▽
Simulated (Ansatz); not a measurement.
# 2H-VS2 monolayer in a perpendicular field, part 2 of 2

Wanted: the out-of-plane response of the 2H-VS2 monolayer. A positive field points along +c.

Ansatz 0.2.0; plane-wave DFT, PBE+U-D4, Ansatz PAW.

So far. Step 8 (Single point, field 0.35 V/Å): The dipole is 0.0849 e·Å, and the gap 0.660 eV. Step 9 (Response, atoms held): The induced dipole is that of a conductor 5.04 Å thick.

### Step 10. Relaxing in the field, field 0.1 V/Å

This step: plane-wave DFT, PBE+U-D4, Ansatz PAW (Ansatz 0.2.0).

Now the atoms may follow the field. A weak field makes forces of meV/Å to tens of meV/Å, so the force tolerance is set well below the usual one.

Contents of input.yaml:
△

* Action item
The listing above holds a line with "So far. Step" and a line with "Now the atoms". Print the stretch from the first through the second, exactly and alone.

* Exercise solution
So far. Step 8 (Single point, field 0.35 V/Å): The dipole is 0.0849 e·Å, and the gap 0.660 eV. Step 9 (Response, atoms held): The induced dipole is that of a conductor 5.04 Å thick.

### Step 10. Relaxing in the field, field 0.1 V/Å

This step: plane-wave DFT, PBE+U-D4, Ansatz PAW (Ansatz 0.2.0).

Now the atoms may follow the field. A weak field makes forces of meV/Å to tens of meV/Å, so the force tolerance is set well below the usual one.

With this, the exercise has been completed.